WORK REQUEST:
Starting at the first line of the data below, retype every line up to and including the one containing "## 1. The cell of the first run".

START DATA PROVIDED

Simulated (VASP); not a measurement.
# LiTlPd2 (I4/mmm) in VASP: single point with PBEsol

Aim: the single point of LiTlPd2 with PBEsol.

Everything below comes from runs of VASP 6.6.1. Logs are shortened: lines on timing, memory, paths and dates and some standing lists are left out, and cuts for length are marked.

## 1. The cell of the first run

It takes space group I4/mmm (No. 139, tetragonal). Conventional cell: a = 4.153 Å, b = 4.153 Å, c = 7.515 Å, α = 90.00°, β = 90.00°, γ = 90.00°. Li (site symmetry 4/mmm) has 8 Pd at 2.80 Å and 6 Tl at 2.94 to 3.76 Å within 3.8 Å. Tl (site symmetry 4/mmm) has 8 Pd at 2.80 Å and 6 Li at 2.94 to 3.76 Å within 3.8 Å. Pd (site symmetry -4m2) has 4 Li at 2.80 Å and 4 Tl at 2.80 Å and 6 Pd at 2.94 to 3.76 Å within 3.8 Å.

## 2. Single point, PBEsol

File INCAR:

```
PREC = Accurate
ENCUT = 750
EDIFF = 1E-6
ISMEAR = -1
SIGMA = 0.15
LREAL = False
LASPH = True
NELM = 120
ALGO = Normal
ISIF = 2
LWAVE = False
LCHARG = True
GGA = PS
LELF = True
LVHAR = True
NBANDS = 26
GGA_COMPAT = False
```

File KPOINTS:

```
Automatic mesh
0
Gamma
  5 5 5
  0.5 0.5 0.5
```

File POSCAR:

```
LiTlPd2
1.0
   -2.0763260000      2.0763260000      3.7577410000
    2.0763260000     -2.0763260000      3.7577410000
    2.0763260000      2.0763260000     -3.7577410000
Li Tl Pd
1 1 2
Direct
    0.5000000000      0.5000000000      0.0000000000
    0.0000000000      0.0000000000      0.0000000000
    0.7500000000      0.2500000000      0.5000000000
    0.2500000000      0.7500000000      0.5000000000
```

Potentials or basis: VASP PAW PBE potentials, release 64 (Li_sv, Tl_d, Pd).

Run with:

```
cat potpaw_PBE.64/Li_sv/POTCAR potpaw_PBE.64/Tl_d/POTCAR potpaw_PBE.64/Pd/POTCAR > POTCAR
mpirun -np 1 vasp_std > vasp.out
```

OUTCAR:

END DATA PROVIDED

WRITTEN ANSWER:
Simulated (VASP); not a measurement.
# LiTlPd2 (I4/mmm) in VASP: single point with PBEsol

Aim: the single point of LiTlPd2 with PBEsol.

Everything below comes from runs of VASP 6.6.1. Logs are shortened: lines on timing, memory, paths and dates and some standing lists are left out, and cuts for length are marked.

## 1. The cell of the first run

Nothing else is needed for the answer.